╔══

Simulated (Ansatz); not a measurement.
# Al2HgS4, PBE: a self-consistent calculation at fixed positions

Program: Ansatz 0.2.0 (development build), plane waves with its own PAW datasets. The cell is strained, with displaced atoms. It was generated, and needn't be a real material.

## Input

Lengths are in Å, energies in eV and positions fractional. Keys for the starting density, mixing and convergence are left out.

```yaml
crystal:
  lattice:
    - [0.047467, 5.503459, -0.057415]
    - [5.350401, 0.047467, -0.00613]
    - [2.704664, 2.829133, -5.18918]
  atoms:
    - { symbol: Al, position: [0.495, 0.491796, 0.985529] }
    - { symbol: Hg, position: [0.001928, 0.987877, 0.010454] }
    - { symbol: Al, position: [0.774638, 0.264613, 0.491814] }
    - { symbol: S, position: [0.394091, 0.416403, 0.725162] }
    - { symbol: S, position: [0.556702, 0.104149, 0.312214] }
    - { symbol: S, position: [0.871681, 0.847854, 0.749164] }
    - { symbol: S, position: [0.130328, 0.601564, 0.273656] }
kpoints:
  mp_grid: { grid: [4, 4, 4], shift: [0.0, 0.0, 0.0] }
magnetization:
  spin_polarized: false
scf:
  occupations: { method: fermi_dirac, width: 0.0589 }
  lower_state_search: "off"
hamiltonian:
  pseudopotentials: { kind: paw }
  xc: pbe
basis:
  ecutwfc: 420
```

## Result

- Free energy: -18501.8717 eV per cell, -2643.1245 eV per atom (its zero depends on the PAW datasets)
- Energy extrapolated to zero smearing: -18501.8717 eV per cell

╚══

WORK INSTRUCTION: The reply should consist of all the records, repeated exactly.

TASK ANSWER:
Simulated (Ansatz); not a measurement.
# Al2HgS4, PBE: a self-consistent calculation at fixed positions

Program: Ansatz 0.2.0 (development build), plane waves with its own PAW datasets. The cell is strained, with displaced atoms. It was generated, and needn't be a real material.

## Input

Lengths are in Å, energies in eV and positions fractional. Keys for the starting density, mixing and convergence are left out.

```yaml
crystal:
  lattice:
    - [0.047467, 5.503459, -0.057415]
    - [5.350401, 0.047467, -0.00613]
    - [2.704664, 2.829133, -5.18918]
  atoms:
    - { symbol: Al, position: [0.495, 0.491796, 0.985529] }
    - { symbol: Hg, position: [0.001928, 0.987877, 0.010454] }
    - { symbol: Al, position: [0.774638, 0.264613, 0.491814] }
    - { symbol: S, position: [0.394091, 0.416403, 0.725162] }
    - { symbol: S, position: [0.556702, 0.104149, 0.312214] }
    - { symbol: S, position: [0.871681, 0.847854, 0.749164] }
    - { symbol: S, position: [0.130328, 0.601564, 0.273656] }
kpoints:
  mp_grid: { grid: [4, 4, 4], shift: [0.0, 0.0, 0.0] }
magnetization:
  spin_polarized: false
scf:
  occupations: { method: fermi_dirac, width: 0.0589 }
  lower_state_search: "off"
hamiltonian:
  pseudopotentials: { kind: paw }
  xc: pbe
basis:
  ecutwfc: 420
```

## Result

- Free energy: -18501.8717 eV per cell, -2643.1245 eV per atom (its zero depends on the PAW datasets)
- Energy extrapolated to zero smearing: -18501.8717 eV per cell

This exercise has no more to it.